**Required action:**
What is needed is an exact copy of all the records.

———

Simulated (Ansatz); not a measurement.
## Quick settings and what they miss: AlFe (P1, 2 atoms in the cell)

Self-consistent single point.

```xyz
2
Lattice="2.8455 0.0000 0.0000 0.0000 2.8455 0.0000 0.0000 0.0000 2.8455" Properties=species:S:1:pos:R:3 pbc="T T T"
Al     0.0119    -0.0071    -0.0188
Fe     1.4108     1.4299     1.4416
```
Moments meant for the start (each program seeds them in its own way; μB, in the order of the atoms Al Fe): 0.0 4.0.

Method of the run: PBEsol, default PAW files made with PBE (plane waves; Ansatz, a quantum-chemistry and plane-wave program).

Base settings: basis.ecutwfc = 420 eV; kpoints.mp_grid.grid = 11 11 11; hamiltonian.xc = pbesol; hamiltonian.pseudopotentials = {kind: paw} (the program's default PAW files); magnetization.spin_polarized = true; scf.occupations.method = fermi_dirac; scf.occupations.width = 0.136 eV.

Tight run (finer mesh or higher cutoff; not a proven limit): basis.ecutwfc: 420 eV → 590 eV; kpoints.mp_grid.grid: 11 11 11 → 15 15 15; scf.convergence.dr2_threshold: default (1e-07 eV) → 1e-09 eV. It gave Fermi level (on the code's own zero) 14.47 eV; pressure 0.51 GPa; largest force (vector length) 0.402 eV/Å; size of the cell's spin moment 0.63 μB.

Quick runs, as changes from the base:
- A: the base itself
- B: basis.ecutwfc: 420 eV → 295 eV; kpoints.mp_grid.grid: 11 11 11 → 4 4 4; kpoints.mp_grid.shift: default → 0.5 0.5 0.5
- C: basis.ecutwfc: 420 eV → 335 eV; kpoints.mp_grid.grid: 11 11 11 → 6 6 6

———

**Response box:**
Simulated (Ansatz); not a measurement.
## Quick settings and what they miss: AlFe (P1, 2 atoms in the cell)

Self-consistent single point.

```xyz
2
Lattice="2.8455 0.0000 0.0000 0.0000 2.8455 0.0000 0.0000 0.0000 2.8455" Properties=species:S:1:pos:R:3 pbc="T T T"
Al     0.0119    -0.0071    -0.0188
Fe     1.4108     1.4299     1.4416
```
Moments meant for the start (each program seeds them in its own way; μB, in the order of the atoms Al Fe): 0.0 4.0.

Method of the run: PBEsol, default PAW files made with PBE (plane waves; Ansatz, a quantum-chemistry and plane-wave program).

Base settings: basis.ecutwfc = 420 eV; kpoints.mp_grid.grid = 11 11 11; hamiltonian.xc = pbesol; hamiltonian.pseudopotentials = {kind: paw} (the program's default PAW files); magnetization.spin_polarized = true; scf.occupations.method = fermi_dirac; scf.occupations.width = 0.136 eV.

Tight run (finer mesh or higher cutoff; not a proven limit): basis.ecutwfc: 420 eV → 590 eV; kpoints.mp_grid.grid: 11 11 11 → 15 15 15; scf.convergence.dr2_threshold: default (1e-07 eV) → 1e-09 eV. It gave Fermi level (on the code's own zero) 14.47 eV; pressure 0.51 GPa; largest force (vector length) 0.402 eV/Å; size of the cell's spin moment 0.63 μB.

Quick runs, as changes from the base:
- A: the base itself
- B: basis.ecutwfc: 420 eV → 295 eV; kpoints.mp_grid.grid: 11 11 11 → 4 4 4; kpoints.mp_grid.shift: default → 0.5 0.5 0.5
- C: basis.ecutwfc: 420 eV → 335 eV; kpoints.mp_grid.grid: 11 11 11 → 6 6 6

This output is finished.